RECORD SET -
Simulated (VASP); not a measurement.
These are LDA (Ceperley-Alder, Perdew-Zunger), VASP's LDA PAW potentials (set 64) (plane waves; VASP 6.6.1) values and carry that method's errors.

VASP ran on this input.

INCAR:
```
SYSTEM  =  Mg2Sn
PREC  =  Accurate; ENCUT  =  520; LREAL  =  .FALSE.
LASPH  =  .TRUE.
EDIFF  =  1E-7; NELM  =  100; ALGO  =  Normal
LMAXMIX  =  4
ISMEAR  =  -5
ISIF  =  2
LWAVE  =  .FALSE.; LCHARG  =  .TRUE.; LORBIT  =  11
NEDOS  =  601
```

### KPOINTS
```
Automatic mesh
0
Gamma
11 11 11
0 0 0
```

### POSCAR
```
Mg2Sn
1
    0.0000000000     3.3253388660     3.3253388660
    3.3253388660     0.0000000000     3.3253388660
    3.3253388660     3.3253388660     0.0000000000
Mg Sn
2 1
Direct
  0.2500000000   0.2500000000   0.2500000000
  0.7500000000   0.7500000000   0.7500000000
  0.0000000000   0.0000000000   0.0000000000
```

REQUIRED ACTION -
Each line of the listing should be copied exactly.

SOLUTION -
Simulated (VASP); not a measurement.
These are LDA (Ceperley-Alder, Perdew-Zunger), VASP's LDA PAW potentials (set 64) (plane waves; VASP 6.6.1) values and carry that method's errors.

VASP ran on this input.

INCAR:
```
SYSTEM  =  Mg2Sn
PREC  =  Accurate; ENCUT  =  520; LREAL  =  .FALSE.
LASPH  =  .TRUE.
EDIFF  =  1E-7; NELM  =  100; ALGO  =  Normal
LMAXMIX  =  4
ISMEAR  =  -5
ISIF  =  2
LWAVE  =  .FALSE.; LCHARG  =  .TRUE.; LORBIT  =  11
NEDOS  =  601
```

### KPOINTS
```
Automatic mesh
0
Gamma
11 11 11
0 0 0
```

### POSCAR
```
Mg2Sn
1
    0.0000000000     3.3253388660     3.3253388660
    3.3253388660     0.0000000000     3.3253388660
    3.3253388660     3.3253388660     0.0000000000
Mg Sn
2 1
Direct
  0.2500000000   0.2500000000   0.2500000000
  0.7500000000   0.7500000000   0.7500000000
  0.0000000000   0.0000000000   0.0000000000
```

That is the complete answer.